▸ **WORK ITEM**
The data must be written out once more, precisely as given.

__________________________________________________

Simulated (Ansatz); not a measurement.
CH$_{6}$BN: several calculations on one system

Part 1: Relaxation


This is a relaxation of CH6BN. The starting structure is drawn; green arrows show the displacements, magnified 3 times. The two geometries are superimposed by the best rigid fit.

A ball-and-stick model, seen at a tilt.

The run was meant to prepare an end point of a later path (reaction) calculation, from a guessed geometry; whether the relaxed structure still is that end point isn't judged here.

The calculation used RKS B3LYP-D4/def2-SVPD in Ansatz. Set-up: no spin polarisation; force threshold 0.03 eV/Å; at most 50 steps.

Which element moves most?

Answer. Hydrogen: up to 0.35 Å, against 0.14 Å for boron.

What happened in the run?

__________________________________________________

▸ **SOLUTION**
Simulated (Ansatz); not a measurement.
CH$_{6}$BN: several calculations on one system

Part 1: Relaxation


This is a relaxation of CH6BN. The starting structure is drawn; green arrows show the displacements, magnified 3 times. The two geometries are superimposed by the best rigid fit.

A ball-and-stick model, seen at a tilt.

The run was meant to prepare an end point of a later path (reaction) calculation, from a guessed geometry; whether the relaxed structure still is that end point isn't judged here.

The calculation used RKS B3LYP-D4/def2-SVPD in Ansatz. Set-up: no spin polarisation; force threshold 0.03 eV/Å; at most 50 steps.

Which element moves most?

Answer. Hydrogen: up to 0.35 Å, against 0.14 Å for boron.

What happened in the run?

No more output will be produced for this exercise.